● Work task
Return all entries below exactly. Skip nothing.

● Extracted data
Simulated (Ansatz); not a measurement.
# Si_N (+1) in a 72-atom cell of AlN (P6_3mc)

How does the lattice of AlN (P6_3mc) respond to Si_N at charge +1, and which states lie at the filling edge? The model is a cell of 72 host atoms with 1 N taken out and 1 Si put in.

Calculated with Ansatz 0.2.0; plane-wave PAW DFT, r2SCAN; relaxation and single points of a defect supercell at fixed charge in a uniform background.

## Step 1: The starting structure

● Task answer
Simulated (Ansatz); not a measurement.
# Si_N (+1) in a 72-atom cell of AlN (P6_3mc)

How does the lattice of AlN (P6_3mc) respond to Si_N at charge +1, and which states lie at the filling edge? The model is a cell of 72 host atoms with 1 N taken out and 1 Si put in.

Calculated with Ansatz 0.2.0; plane-wave PAW DFT, r2SCAN; relaxation and single points of a defect supercell at fixed charge in a uniform background.

## Step 1: The starting structure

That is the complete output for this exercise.